════════════════
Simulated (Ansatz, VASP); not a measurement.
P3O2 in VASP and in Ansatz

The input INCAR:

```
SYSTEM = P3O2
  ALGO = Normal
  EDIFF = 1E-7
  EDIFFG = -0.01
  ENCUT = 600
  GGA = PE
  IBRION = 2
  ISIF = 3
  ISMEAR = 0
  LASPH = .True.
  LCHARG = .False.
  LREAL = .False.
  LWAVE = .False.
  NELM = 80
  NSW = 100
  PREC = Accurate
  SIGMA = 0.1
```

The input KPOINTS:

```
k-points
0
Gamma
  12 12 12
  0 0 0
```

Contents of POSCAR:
════════════════

▸ **BRIEF**:
An exact copy of the listing above is what this exercise asks for.

▸ **RESPONSE AREA**:
Simulated (Ansatz, VASP); not a measurement.
P3O2 in VASP and in Ansatz

The input INCAR:

```
SYSTEM = P3O2
  ALGO = Normal
  EDIFF = 1E-7
  EDIFFG = -0.01
  ENCUT = 600
  GGA = PE
  IBRION = 2
  ISIF = 3
  ISMEAR = 0
  LASPH = .True.
  LCHARG = .False.
  LREAL = .False.
  LWAVE = .False.
  NELM = 80
  NSW = 100
  PREC = Accurate
  SIGMA = 0.1
```

The input KPOINTS:

```
k-points
0
Gamma
  12 12 12
  0 0 0
```

Contents of POSCAR:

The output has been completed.